WORK INSTRUCTION -
Write out the entries below once more, exactly.

[GIVEN RECORDS Boundary: Start]

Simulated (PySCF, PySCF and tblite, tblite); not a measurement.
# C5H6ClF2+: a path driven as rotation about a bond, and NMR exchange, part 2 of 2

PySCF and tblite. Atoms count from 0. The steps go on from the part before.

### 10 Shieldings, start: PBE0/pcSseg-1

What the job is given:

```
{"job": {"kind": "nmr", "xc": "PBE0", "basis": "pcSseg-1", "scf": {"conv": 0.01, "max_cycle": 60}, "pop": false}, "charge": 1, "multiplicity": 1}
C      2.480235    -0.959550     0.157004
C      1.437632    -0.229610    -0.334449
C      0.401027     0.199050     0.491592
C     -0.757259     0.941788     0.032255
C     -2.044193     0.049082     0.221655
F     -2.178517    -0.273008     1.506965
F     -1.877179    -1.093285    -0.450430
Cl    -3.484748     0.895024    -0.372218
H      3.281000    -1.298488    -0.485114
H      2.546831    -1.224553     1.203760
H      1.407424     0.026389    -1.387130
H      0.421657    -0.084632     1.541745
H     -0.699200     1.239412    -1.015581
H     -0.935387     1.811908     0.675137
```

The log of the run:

[GIVEN RECORDS Boundary: End]

REPLY -
Simulated (PySCF, PySCF and tblite, tblite); not a measurement.
# C5H6ClF2+: a path driven as rotation about a bond, and NMR exchange, part 2 of 2

PySCF and tblite. Atoms count from 0. The steps go on from the part before.

### 10 Shieldings, start: PBE0/pcSseg-1

What the job is given:

```
{"job": {"kind": "nmr", "xc": "PBE0", "basis": "pcSseg-1", "scf": {"conv": 0.01, "max_cycle": 60}, "pop": false}, "charge": 1, "multiplicity": 1}
C      2.480235    -0.959550     0.157004
C      1.437632    -0.229610    -0.334449
C      0.401027     0.199050     0.491592
C     -0.757259     0.941788     0.032255
C     -2.044193     0.049082     0.221655
F     -2.178517    -0.273008     1.506965
F     -1.877179    -1.093285    -0.450430
Cl    -3.484748     0.895024    -0.372218
H      3.281000    -1.298488    -0.485114
H      2.546831    -1.224553     1.203760
H      1.407424     0.026389    -1.387130
H      0.421657    -0.084632     1.541745
H     -0.699200     1.239412    -1.015581
H     -0.935387     1.811908     0.675137
```

The log of the run:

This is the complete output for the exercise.